[Record excerpts Boundary: Start]

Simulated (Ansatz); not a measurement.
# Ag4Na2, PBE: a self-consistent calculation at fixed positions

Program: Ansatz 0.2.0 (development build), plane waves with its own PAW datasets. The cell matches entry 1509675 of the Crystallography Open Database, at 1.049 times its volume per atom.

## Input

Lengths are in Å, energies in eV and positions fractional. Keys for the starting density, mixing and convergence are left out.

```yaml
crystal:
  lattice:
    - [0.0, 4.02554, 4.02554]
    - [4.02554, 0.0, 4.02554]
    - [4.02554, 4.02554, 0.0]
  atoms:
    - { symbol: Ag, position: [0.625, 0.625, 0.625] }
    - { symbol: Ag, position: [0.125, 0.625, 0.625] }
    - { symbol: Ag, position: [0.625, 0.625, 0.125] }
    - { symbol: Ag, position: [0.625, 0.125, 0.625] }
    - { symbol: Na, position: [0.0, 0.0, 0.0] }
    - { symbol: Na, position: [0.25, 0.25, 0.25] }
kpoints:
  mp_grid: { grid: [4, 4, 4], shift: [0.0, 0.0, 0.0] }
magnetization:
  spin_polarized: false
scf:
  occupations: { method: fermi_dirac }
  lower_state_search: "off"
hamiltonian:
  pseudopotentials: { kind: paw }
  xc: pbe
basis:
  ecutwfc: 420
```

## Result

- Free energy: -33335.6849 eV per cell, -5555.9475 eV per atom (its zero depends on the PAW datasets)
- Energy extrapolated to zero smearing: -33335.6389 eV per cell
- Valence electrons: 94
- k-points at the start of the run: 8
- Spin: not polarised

[Record excerpts Boundary: End]

# [Task item]
None of the records may be omitted or altered when they are given again.

# [Exercise answer]
Simulated (Ansatz); not a measurement.
# Ag4Na2, PBE: a self-consistent calculation at fixed positions

Program: Ansatz 0.2.0 (development build), plane waves with its own PAW datasets. The cell matches entry 1509675 of the Crystallography Open Database, at 1.049 times its volume per atom.

## Input

Lengths are in Å, energies in eV and positions fractional. Keys for the starting density, mixing and convergence are left out.

```yaml
crystal:
  lattice:
    - [0.0, 4.02554, 4.02554]
    - [4.02554, 0.0, 4.02554]
    - [4.02554, 4.02554, 0.0]
  atoms:
    - { symbol: Ag, position: [0.625, 0.625, 0.625] }
    - { symbol: Ag, position: [0.125, 0.625, 0.625] }
    - { symbol: Ag, position: [0.625, 0.625, 0.125] }
    - { symbol: Ag, position: [0.625, 0.125, 0.625] }
    - { symbol: Na, position: [0.0, 0.0, 0.0] }
    - { symbol: Na, position: [0.25, 0.25, 0.25] }
kpoints:
  mp_grid: { grid: [4, 4, 4], shift: [0.0, 0.0, 0.0] }
magnetization:
  spin_polarized: false
scf:
  occupations: { method: fermi_dirac }
  lower_state_search: "off"
hamiltonian:
  pseudopotentials: { kind: paw }
  xc: pbe
basis:
  ecutwfc: 420
```

## Result

- Free energy: -33335.6849 eV per cell, -5555.9475 eV per atom (its zero depends on the PAW datasets)
- Energy extrapolated to zero smearing: -33335.6389 eV per cell
- Valence electrons: 94
- k-points at the start of the run: 8
- Spin: not polarised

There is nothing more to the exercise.